Exercise data:
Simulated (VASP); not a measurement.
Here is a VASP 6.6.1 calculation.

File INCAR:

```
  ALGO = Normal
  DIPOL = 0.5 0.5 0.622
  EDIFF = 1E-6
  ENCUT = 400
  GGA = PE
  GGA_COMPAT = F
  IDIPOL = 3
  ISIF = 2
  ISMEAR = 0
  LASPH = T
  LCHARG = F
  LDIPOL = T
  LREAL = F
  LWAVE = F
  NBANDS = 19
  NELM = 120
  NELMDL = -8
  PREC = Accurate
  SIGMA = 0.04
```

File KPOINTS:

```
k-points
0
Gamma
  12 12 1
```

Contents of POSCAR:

Brief:
Please make an exact copy of every record, leaving nothing out.

Result:
Simulated (VASP); not a measurement.
Here is a VASP 6.6.1 calculation.

File INCAR:

```
  ALGO = Normal
  DIPOL = 0.5 0.5 0.622
  EDIFF = 1E-6
  ENCUT = 400
  GGA = PE
  GGA_COMPAT = F
  IDIPOL = 3
  ISIF = 2
  ISMEAR = 0
  LASPH = T
  LCHARG = F
  LDIPOL = T
  LREAL = F
  LWAVE = F
  NBANDS = 19
  NELM = 120
  NELMDL = -8
  PREC = Accurate
  SIGMA = 0.04
```

File KPOINTS:

```
k-points
0
Gamma
  12 12 1
```

Contents of POSCAR:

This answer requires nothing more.